ACTION ITEM — Please copy out each entry, word for word.

***** EXTRACTED INFORMATION
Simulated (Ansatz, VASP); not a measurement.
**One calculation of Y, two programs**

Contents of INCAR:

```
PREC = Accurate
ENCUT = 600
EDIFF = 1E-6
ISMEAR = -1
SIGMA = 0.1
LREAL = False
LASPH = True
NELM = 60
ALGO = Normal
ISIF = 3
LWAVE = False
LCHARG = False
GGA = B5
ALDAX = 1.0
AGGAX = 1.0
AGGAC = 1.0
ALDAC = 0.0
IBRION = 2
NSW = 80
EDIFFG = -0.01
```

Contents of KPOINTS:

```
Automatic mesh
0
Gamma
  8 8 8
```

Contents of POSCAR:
**********

ANSWER SPACE —
Simulated (Ansatz, VASP); not a measurement.
**One calculation of Y, two programs**

Contents of INCAR:

```
PREC = Accurate
ENCUT = 600
EDIFF = 1E-6
ISMEAR = -1
SIGMA = 0.1
LREAL = False
LASPH = True
NELM = 60
ALGO = Normal
ISIF = 3
LWAVE = False
LCHARG = False
GGA = B5
ALDAX = 1.0
AGGAX = 1.0
AGGAC = 1.0
ALDAC = 0.0
IBRION = 2
NSW = 80
EDIFFG = -0.01
```

Contents of KPOINTS:

```
Automatic mesh
0
Gamma
  8 8 8
```

Contents of POSCAR:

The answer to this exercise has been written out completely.